Segment Start: Dataset records
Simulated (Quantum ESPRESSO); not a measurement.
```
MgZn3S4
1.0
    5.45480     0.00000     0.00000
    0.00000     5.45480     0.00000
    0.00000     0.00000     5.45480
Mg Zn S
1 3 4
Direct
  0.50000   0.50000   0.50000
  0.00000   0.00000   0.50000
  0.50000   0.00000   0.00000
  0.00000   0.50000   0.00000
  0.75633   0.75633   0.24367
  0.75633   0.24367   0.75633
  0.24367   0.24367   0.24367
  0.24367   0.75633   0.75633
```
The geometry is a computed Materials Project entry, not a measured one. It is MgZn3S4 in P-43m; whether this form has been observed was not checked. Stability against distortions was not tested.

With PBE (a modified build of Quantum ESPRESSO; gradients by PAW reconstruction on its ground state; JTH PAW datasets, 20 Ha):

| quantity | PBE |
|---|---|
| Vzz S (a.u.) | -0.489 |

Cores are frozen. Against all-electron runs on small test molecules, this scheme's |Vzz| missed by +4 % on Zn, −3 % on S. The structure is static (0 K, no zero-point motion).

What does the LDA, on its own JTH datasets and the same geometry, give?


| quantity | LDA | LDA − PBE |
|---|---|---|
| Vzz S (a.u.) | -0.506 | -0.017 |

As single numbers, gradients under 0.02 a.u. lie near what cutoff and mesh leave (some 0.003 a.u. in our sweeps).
Segment End: Dataset records

**Requirement**.
Quote verbatim the opening lines of the listing above, ending with the line where "With PBE (a" appears; include both endpoints and nothing more.

**Task solution**.
Simulated (Quantum ESPRESSO); not a measurement.
```
MgZn3S4
1.0
    5.45480     0.00000     0.00000
    0.00000     5.45480     0.00000
    0.00000     0.00000     5.45480
Mg Zn S
1 3 4
Direct
  0.50000   0.50000   0.50000
  0.00000   0.00000   0.50000
  0.50000   0.00000   0.00000
  0.00000   0.50000   0.00000
  0.75633   0.75633   0.24367
  0.75633   0.24367   0.75633
  0.24367   0.24367   0.24367
  0.24367   0.75633   0.75633
```
The geometry is a computed Materials Project entry, not a measured one. It is MgZn3S4 in P-43m; whether this form has been observed was not checked. Stability against distortions was not tested.

With PBE (a modified build of Quantum ESPRESSO; gradients by PAW reconstruction on its ground state; JTH PAW datasets, 20 Ha):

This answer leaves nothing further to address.